WORK ORDER:
Retype the data that follows with no alterations, please.

INFORMATION:
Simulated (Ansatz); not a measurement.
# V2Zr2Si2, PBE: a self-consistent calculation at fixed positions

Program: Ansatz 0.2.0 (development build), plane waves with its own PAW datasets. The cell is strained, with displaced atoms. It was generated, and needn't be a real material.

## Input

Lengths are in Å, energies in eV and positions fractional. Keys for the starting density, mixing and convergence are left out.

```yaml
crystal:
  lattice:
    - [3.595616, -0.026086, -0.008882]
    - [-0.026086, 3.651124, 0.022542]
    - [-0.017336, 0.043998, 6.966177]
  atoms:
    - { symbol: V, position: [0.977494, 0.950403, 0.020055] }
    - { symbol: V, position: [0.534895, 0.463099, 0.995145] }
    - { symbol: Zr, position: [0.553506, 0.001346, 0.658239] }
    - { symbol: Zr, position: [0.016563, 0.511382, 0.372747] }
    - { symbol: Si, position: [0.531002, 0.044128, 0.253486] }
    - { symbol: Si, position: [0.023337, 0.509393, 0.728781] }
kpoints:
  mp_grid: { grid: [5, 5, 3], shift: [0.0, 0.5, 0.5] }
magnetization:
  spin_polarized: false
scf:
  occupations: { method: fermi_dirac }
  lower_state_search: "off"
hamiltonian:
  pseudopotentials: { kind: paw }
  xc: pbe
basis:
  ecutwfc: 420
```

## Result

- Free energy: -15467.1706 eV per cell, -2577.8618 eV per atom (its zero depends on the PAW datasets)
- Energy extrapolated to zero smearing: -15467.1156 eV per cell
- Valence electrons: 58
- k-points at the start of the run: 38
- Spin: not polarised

WRITTEN ANSWER:
Simulated (Ansatz); not a measurement.
# V2Zr2Si2, PBE: a self-consistent calculation at fixed positions

Program: Ansatz 0.2.0 (development build), plane waves with its own PAW datasets. The cell is strained, with displaced atoms. It was generated, and needn't be a real material.

## Input

Lengths are in Å, energies in eV and positions fractional. Keys for the starting density, mixing and convergence are left out.

```yaml
crystal:
  lattice:
    - [3.595616, -0.026086, -0.008882]
    - [-0.026086, 3.651124, 0.022542]
    - [-0.017336, 0.043998, 6.966177]
  atoms:
    - { symbol: V, position: [0.977494, 0.950403, 0.020055] }
    - { symbol: V, position: [0.534895, 0.463099, 0.995145] }
    - { symbol: Zr, position: [0.553506, 0.001346, 0.658239] }
    - { symbol: Zr, position: [0.016563, 0.511382, 0.372747] }
    - { symbol: Si, position: [0.531002, 0.044128, 0.253486] }
    - { symbol: Si, position: [0.023337, 0.509393, 0.728781] }
kpoints:
  mp_grid: { grid: [5, 5, 3], shift: [0.0, 0.5, 0.5] }
magnetization:
  spin_polarized: false
scf:
  occupations: { method: fermi_dirac }
  lower_state_search: "off"
hamiltonian:
  pseudopotentials: { kind: paw }
  xc: pbe
basis:
  ecutwfc: 420
```

## Result

- Free energy: -15467.1706 eV per cell, -2577.8618 eV per atom (its zero depends on the PAW datasets)
- Energy extrapolated to zero smearing: -15467.1156 eV per cell
- Valence electrons: 58
- k-points at the start of the run: 38
- Spin: not polarised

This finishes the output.